WORK TASK: Restate each entry word for word, leaving nothing out.

┄┄┄┄┄┄┄┄┄┄

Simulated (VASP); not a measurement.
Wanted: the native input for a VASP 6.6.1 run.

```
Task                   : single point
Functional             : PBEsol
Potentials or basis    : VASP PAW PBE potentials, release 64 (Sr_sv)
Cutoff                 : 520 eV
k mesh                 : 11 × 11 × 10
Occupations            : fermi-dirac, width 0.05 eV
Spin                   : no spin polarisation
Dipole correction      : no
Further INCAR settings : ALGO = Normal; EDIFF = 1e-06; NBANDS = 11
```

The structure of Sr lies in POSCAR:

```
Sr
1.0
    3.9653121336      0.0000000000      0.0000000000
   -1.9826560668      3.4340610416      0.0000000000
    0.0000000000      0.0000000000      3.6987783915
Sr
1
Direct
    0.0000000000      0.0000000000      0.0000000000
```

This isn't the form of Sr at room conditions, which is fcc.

┄┄┄┄┄┄┄┄┄┄

SOLUTION:
Simulated (VASP); not a measurement.
Wanted: the native input for a VASP 6.6.1 run.

```
Task                   : single point
Functional             : PBEsol
Potentials or basis    : VASP PAW PBE potentials, release 64 (Sr_sv)
Cutoff                 : 520 eV
k mesh                 : 11 × 11 × 10
Occupations            : fermi-dirac, width 0.05 eV
Spin                   : no spin polarisation
Dipole correction      : no
Further INCAR settings : ALGO = Normal; EDIFF = 1e-06; NBANDS = 11
```

The structure of Sr lies in POSCAR:

```
Sr
1.0
    3.9653121336      0.0000000000      0.0000000000
   -1.9826560668      3.4340610416      0.0000000000
    0.0000000000      0.0000000000      3.6987783915
Sr
1
Direct
    0.0000000000      0.0000000000      0.0000000000
```

This isn't the form of Sr at room conditions, which is fcc.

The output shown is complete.